(RECORDED DATA):
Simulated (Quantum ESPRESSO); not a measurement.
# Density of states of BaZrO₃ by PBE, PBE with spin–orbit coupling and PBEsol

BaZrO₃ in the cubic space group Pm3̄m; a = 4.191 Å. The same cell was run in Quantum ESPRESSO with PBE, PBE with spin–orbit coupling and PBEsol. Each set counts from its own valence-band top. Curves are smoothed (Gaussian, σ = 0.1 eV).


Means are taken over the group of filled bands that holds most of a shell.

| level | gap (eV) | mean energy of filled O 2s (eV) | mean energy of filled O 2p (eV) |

(REQUIRED ACTION):
All of the data above should be transcribed exactly.

(RESPONSE):
Simulated (Quantum ESPRESSO); not a measurement.
# Density of states of BaZrO₃ by PBE, PBE with spin–orbit coupling and PBEsol

BaZrO₃ in the cubic space group Pm3̄m; a = 4.191 Å. The same cell was run in Quantum ESPRESSO with PBE, PBE with spin–orbit coupling and PBEsol. Each set counts from its own valence-band top. Curves are smoothed (Gaussian, σ = 0.1 eV).


Means are taken over the group of filled bands that holds most of a shell.

| level | gap (eV) | mean energy of filled O 2s (eV) | mean energy of filled O 2p (eV) |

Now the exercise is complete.